(WORK ITEM) Please give back word for word the lines of the material below between the line containing "1 | 12.76 |" and the line containing "2.48 | 2.72 |", inclusive.

■ ■ ■
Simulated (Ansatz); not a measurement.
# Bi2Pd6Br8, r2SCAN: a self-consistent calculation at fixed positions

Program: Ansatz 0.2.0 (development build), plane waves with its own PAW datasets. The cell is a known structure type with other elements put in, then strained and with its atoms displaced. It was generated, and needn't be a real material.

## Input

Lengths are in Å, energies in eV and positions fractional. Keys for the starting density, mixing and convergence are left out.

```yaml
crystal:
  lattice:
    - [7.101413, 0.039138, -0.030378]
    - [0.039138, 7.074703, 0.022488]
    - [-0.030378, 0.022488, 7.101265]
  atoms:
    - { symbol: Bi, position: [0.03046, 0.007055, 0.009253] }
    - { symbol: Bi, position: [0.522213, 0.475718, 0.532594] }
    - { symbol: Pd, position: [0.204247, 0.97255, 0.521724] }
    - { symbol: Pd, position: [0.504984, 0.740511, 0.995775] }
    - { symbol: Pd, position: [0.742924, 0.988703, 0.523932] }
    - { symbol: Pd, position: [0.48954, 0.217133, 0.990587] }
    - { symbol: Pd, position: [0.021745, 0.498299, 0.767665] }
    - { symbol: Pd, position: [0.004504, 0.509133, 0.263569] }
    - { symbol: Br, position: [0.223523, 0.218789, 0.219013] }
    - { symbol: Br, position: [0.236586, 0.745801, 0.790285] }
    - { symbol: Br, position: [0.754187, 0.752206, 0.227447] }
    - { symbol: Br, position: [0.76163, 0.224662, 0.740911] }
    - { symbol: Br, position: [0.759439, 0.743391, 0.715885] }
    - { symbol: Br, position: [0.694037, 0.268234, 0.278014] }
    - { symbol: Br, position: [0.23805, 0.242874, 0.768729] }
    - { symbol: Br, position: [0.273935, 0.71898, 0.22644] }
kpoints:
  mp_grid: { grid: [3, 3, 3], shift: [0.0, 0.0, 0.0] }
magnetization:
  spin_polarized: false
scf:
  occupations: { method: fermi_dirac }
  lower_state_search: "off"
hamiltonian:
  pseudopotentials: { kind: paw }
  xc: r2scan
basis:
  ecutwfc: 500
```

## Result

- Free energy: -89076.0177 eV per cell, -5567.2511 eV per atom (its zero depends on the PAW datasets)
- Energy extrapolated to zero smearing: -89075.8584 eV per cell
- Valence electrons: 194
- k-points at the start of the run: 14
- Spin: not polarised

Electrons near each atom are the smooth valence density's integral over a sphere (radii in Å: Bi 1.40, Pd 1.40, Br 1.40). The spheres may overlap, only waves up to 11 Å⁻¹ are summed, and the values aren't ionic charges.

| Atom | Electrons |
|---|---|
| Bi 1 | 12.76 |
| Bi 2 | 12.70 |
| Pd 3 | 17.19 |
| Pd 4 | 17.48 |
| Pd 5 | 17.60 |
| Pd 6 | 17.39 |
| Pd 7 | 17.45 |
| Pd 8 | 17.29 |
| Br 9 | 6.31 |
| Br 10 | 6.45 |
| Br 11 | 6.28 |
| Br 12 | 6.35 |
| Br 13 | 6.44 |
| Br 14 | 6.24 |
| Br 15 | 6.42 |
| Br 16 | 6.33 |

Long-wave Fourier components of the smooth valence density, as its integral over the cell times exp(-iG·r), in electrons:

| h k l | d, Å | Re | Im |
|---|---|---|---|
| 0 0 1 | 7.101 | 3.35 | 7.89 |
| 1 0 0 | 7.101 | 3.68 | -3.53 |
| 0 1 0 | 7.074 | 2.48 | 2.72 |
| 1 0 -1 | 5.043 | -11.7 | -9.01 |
■ ■ ■

(WRITTEN RESPONSE)
| Bi 1 | 12.76 |
| Bi 2 | 12.70 |
| Pd 3 | 17.19 |
| Pd 4 | 17.48 |
| Pd 5 | 17.60 |
| Pd 6 | 17.39 |
| Pd 7 | 17.45 |
| Pd 8 | 17.29 |
| Br 9 | 6.31 |
| Br 10 | 6.45 |
| Br 11 | 6.28 |
| Br 12 | 6.35 |
| Br 13 | 6.44 |
| Br 14 | 6.24 |
| Br 15 | 6.42 |
| Br 16 | 6.33 |

Long-wave Fourier components of the smooth valence density, as its integral over the cell times exp(-iG·r), in electrons:

| h k l | d, Å | Re | Im |
|---|---|---|---|
| 0 0 1 | 7.101 | 3.35 | 7.89 |
| 1 0 0 | 7.101 | 3.68 | -3.53 |
| 0 1 0 | 7.074 | 2.48 | 2.72 |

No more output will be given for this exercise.